Data under study:
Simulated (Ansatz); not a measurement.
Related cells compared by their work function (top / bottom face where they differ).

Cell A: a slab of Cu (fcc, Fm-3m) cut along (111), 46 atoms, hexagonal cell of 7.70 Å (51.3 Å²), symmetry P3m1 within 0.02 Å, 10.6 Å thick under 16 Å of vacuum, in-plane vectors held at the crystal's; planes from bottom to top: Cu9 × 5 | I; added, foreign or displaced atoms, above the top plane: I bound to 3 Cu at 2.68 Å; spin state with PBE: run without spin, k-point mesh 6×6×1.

Work request: Copy every record above exactly as it stands.

Task output:
Simulated (Ansatz); not a measurement.
Related cells compared by their work function (top / bottom face where they differ).

Cell A: a slab of Cu (fcc, Fm-3m) cut along (111), 46 atoms, hexagonal cell of 7.70 Å (51.3 Å²), symmetry P3m1 within 0.02 Å, 10.6 Å thick under 16 Å of vacuum, in-plane vectors held at the crystal's; planes from bottom to top: Cu9 × 5 | I; added, foreign or displaced atoms, above the top plane: I bound to 3 Cu at 2.68 Å; spin state with PBE: run without spin, k-point mesh 6×6×1.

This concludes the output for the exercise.